Activity
Can you restate the lines of the entries below, word for word, from the first one through the line that includes "this functional |"?

Excerpted data
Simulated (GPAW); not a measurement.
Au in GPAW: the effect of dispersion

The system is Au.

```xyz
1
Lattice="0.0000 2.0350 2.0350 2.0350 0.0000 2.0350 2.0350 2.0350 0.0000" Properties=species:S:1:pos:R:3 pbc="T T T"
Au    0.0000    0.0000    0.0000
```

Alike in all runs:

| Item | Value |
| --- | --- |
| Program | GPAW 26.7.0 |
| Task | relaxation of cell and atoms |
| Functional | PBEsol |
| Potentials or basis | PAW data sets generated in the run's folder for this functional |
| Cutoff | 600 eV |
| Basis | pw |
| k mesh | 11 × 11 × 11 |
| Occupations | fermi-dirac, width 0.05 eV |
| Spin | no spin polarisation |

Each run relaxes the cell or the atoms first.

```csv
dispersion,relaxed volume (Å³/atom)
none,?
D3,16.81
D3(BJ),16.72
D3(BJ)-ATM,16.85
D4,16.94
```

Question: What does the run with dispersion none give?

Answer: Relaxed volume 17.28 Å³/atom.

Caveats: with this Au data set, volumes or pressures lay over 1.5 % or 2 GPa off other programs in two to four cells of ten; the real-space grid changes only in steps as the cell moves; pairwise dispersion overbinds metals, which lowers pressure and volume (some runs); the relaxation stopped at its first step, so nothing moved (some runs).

Task answer
Simulated (GPAW); not a measurement.
Au in GPAW: the effect of dispersion

The system is Au.

```xyz
1
Lattice="0.0000 2.0350 2.0350 2.0350 0.0000 2.0350 2.0350 2.0350 0.0000" Properties=species:S:1:pos:R:3 pbc="T T T"
Au    0.0000    0.0000    0.0000
```

Alike in all runs:

| Item | Value |
| --- | --- |
| Program | GPAW 26.7.0 |
| Task | relaxation of cell and atoms |
| Functional | PBEsol |
| Potentials or basis | PAW data sets generated in the run's folder for this functional |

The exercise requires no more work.